## Excerpted records
※

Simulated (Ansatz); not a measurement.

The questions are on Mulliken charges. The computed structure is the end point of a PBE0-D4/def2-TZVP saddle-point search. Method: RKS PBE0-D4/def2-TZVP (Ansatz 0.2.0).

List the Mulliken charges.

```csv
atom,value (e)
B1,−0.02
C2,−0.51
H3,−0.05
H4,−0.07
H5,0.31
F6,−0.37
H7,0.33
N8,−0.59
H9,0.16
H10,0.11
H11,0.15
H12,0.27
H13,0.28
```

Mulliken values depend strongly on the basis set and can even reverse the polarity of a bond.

※

## Assigned task
Return the whole listing, word for word.

## Response area
Simulated (Ansatz); not a measurement.

The questions are on Mulliken charges. The computed structure is the end point of a PBE0-D4/def2-TZVP saddle-point search. Method: RKS PBE0-D4/def2-TZVP (Ansatz 0.2.0).

List the Mulliken charges.

```csv
atom,value (e)
B1,−0.02
C2,−0.51
H3,−0.05
H4,−0.07
H5,0.31
F6,−0.37
H7,0.33
N8,−0.59
H9,0.16
H10,0.11
H11,0.15
H12,0.27
H13,0.28
```

Mulliken values depend strongly on the basis set and can even reverse the polarity of a bond.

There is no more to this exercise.